EXERCISE:
Repeat each entry exactly.

*** Begin section ***

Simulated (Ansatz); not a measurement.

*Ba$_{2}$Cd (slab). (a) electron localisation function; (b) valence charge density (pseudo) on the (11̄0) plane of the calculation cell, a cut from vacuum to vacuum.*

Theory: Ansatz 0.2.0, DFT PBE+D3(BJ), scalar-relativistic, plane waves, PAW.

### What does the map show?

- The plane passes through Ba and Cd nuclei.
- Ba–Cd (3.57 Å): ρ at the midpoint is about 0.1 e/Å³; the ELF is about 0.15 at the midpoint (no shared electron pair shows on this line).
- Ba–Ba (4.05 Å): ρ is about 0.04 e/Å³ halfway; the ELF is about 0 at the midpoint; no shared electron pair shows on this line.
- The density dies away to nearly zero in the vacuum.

*** End section ***

WORKED SOLUTION:
Simulated (Ansatz); not a measurement.

*Ba$_{2}$Cd (slab). (a) electron localisation function; (b) valence charge density (pseudo) on the (11̄0) plane of the calculation cell, a cut from vacuum to vacuum.*

Theory: Ansatz 0.2.0, DFT PBE+D3(BJ), scalar-relativistic, plane waves, PAW.

### What does the map show?

- The plane passes through Ba and Cd nuclei.
- Ba–Cd (3.57 Å): ρ at the midpoint is about 0.1 e/Å³; the ELF is about 0.15 at the midpoint (no shared electron pair shows on this line).
- Ba–Ba (4.05 Å): ρ is about 0.04 e/Å³ halfway; the ELF is about 0 at the midpoint; no shared electron pair shows on this line.
- The density dies away to nearly zero in the vacuum.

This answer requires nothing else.